● **ACTION ITEM**
Word for word, restate the lines of the data from the first through the one containing "Q: The cell", and nothing else.

----------

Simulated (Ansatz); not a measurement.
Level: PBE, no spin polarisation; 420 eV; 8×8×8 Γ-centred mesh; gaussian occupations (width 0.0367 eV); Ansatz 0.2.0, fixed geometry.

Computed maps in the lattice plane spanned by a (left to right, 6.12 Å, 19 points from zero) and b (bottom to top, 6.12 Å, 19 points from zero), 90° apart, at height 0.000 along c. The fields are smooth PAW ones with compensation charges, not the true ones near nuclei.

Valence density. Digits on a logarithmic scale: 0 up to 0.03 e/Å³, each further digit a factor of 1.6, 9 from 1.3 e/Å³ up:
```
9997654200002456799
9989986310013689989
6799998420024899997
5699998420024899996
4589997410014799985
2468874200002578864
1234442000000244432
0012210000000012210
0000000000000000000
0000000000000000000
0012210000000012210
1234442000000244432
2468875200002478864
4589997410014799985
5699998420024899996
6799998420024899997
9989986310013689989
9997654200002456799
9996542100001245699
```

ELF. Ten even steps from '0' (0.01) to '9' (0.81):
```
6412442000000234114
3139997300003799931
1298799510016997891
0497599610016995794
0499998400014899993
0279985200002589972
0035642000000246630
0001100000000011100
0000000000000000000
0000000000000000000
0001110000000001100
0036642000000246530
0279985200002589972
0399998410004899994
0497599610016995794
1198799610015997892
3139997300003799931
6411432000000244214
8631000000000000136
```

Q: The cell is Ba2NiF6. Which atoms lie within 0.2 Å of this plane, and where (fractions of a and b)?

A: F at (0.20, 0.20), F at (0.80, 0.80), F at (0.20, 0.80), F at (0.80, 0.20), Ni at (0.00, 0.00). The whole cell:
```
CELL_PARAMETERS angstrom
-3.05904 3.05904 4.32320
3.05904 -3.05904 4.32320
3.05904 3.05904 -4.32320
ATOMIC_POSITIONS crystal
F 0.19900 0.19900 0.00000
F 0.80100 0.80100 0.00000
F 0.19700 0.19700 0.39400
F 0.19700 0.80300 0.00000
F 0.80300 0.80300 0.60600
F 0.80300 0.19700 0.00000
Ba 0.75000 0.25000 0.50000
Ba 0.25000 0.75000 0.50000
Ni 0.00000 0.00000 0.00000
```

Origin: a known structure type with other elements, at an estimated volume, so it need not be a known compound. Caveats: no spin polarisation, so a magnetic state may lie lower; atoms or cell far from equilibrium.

----------

● **RESPONSE**
Simulated (Ansatz); not a measurement.
Level: PBE, no spin polarisation; 420 eV; 8×8×8 Γ-centred mesh; gaussian occupations (width 0.0367 eV); Ansatz 0.2.0, fixed geometry.

Computed maps in the lattice plane spanned by a (left to right, 6.12 Å, 19 points from zero) and b (bottom to top, 6.12 Å, 19 points from zero), 90° apart, at height 0.000 along c. The fields are smooth PAW ones with compensation charges, not the true ones near nuclei.

Valence density. Digits on a logarithmic scale: 0 up to 0.03 e/Å³, each further digit a factor of 1.6, 9 from 1.3 e/Å³ up:
```
9997654200002456799
9989986310013689989
6799998420024899997
5699998420024899996
4589997410014799985
2468874200002578864
1234442000000244432
0012210000000012210
0000000000000000000
0000000000000000000
0012210000000012210
1234442000000244432
2468875200002478864
4589997410014799985
5699998420024899996
6799998420024899997
9989986310013689989
9997654200002456799
9996542100001245699
```

ELF. Ten even steps from '0' (0.01) to '9' (0.81):
```
6412442000000234114
3139997300003799931
1298799510016997891
0497599610016995794
0499998400014899993
0279985200002589972
0035642000000246630
0001100000000011100
0000000000000000000
0000000000000000000
0001110000000001100
0036642000000246530
0279985200002589972
0399998410004899994
0497599610016995794
1198799610015997892
3139997300003799931
6411432000000244214
8631000000000000136
```

Q: The cell is Ba2NiF6. Which atoms lie within 0.2 Å of this plane, and where (fractions of a and b)?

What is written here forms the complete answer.